▸ **Data to examine**
* * * *
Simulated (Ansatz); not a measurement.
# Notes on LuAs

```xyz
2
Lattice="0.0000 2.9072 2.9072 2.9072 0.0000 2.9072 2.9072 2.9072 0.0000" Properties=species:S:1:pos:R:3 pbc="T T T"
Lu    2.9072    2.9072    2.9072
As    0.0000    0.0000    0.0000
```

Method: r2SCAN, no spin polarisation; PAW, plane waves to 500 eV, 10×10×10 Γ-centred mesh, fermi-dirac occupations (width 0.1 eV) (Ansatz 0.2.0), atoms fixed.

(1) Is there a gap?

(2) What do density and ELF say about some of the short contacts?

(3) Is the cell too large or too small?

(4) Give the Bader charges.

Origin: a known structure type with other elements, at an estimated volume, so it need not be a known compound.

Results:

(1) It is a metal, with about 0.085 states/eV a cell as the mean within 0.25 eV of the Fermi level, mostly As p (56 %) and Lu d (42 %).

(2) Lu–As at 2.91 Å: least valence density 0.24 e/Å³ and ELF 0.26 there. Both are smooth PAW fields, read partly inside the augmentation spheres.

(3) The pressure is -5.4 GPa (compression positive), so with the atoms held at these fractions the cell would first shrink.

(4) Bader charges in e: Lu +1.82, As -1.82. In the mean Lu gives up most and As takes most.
* * * *

▸ **Brief**
Find where the line with "(2) What do" sits in the material above, then copy exactly from it through the line with "(3) The pressure". Add no other line.

▸ **Problem solution**
(2) What do density and ELF say about some of the short contacts?

(3) Is the cell too large or too small?

(4) Give the Bader charges.

Origin: a known structure type with other elements, at an estimated volume, so it need not be a known compound.

Results:

(1) It is a metal, with about 0.085 states/eV a cell as the mean within 0.25 eV of the Fermi level, mostly As p (56 %) and Lu d (42 %).

(2) Lu–As at 2.91 Å: least valence density 0.24 e/Å³ and ELF 0.26 there. Both are smooth PAW fields, read partly inside the augmentation spheres.

(3) The pressure is -5.4 GPa (compression positive), so with the atoms held at these fractions the cell would first shrink.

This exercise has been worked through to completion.